[EXTRACTED MATERIAL]
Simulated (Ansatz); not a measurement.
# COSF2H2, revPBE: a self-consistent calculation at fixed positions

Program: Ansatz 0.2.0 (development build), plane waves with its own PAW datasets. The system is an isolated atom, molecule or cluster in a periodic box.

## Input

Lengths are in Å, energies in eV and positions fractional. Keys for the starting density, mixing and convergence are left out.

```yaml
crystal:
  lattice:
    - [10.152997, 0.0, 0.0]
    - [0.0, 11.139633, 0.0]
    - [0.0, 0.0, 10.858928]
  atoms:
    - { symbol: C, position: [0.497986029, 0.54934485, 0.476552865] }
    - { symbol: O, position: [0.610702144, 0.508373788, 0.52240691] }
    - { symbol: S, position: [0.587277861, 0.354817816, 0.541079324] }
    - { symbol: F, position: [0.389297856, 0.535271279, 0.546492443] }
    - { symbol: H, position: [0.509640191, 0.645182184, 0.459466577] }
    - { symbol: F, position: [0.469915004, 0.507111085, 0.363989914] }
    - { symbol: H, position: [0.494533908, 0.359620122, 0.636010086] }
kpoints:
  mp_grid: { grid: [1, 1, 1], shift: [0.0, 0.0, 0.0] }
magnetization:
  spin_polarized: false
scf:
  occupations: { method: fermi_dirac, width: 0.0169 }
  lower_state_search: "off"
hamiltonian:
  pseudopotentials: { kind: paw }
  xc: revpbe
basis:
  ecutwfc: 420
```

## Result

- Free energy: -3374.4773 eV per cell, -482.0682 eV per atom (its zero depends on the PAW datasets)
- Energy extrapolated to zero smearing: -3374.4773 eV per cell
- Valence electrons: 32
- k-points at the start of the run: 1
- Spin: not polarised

[EXERCISE] The whole listing above is to be copied exactly.

[WRITTEN RESPONSE]
Simulated (Ansatz); not a measurement.
# COSF2H2, revPBE: a self-consistent calculation at fixed positions

Program: Ansatz 0.2.0 (development build), plane waves with its own PAW datasets. The system is an isolated atom, molecule or cluster in a periodic box.

## Input

Lengths are in Å, energies in eV and positions fractional. Keys for the starting density, mixing and convergence are left out.

```yaml
crystal:
  lattice:
    - [10.152997, 0.0, 0.0]
    - [0.0, 11.139633, 0.0]
    - [0.0, 0.0, 10.858928]
  atoms:
    - { symbol: C, position: [0.497986029, 0.54934485, 0.476552865] }
    - { symbol: O, position: [0.610702144, 0.508373788, 0.52240691] }
    - { symbol: S, position: [0.587277861, 0.354817816, 0.541079324] }
    - { symbol: F, position: [0.389297856, 0.535271279, 0.546492443] }
    - { symbol: H, position: [0.509640191, 0.645182184, 0.459466577] }
    - { symbol: F, position: [0.469915004, 0.507111085, 0.363989914] }
    - { symbol: H, position: [0.494533908, 0.359620122, 0.636010086] }
kpoints:
  mp_grid: { grid: [1, 1, 1], shift: [0.0, 0.0, 0.0] }
magnetization:
  spin_polarized: false
scf:
  occupations: { method: fermi_dirac, width: 0.0169 }
  lower_state_search: "off"
hamiltonian:
  pseudopotentials: { kind: paw }
  xc: revpbe
basis:
  ecutwfc: 420
```

## Result

- Free energy: -3374.4773 eV per cell, -482.0682 eV per atom (its zero depends on the PAW datasets)
- Energy extrapolated to zero smearing: -3374.4773 eV per cell
- Valence electrons: 32
- k-points at the start of the run: 1
- Spin: not polarised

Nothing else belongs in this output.